__Brief__. Reproduce, without any change, the span of lines from the opening of the records below to the line containing "The cell comes", inclusive.

[Information given]

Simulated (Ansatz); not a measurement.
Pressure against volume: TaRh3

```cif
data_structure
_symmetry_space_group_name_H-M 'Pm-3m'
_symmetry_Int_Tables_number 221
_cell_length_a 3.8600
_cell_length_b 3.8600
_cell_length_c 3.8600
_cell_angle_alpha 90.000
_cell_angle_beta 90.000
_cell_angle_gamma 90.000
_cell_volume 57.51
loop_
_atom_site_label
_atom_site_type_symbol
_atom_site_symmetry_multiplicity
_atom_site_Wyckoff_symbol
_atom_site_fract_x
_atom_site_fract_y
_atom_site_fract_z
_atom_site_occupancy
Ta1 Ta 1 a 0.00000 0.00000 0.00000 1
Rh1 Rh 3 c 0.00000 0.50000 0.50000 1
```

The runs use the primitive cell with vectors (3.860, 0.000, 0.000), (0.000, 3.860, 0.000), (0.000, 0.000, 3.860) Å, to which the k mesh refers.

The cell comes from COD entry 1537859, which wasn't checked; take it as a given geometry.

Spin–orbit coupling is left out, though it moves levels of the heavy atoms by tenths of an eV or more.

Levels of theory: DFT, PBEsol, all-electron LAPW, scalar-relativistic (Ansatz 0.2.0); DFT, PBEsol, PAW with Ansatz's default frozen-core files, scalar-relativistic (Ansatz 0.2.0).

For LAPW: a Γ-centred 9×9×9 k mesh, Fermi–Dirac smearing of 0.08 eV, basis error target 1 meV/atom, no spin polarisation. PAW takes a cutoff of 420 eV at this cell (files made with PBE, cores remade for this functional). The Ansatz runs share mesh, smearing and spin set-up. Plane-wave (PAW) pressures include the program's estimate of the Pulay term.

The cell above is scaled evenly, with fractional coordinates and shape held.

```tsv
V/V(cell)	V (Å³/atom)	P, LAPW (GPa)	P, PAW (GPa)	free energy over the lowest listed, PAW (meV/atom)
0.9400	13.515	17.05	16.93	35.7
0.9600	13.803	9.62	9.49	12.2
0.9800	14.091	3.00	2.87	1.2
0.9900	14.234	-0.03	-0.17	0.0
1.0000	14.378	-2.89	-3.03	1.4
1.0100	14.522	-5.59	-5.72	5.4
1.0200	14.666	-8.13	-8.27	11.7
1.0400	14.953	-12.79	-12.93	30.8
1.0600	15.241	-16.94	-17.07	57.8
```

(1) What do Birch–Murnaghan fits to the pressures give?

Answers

[/Information given]

__Answer box__.
Simulated (Ansatz); not a measurement.
Pressure against volume: TaRh3

```cif
data_structure
_symmetry_space_group_name_H-M 'Pm-3m'
_symmetry_Int_Tables_number 221
_cell_length_a 3.8600
_cell_length_b 3.8600
_cell_length_c 3.8600
_cell_angle_alpha 90.000
_cell_angle_beta 90.000
_cell_angle_gamma 90.000
_cell_volume 57.51
loop_
_atom_site_label
_atom_site_type_symbol
_atom_site_symmetry_multiplicity
_atom_site_Wyckoff_symbol
_atom_site_fract_x
_atom_site_fract_y
_atom_site_fract_z
_atom_site_occupancy
Ta1 Ta 1 a 0.00000 0.00000 0.00000 1
Rh1 Rh 3 c 0.00000 0.50000 0.50000 1
```

The runs use the primitive cell with vectors (3.860, 0.000, 0.000), (0.000, 3.860, 0.000), (0.000, 0.000, 3.860) Å, to which the k mesh refers.

The cell comes from COD entry 1537859, which wasn't checked; take it as a given geometry.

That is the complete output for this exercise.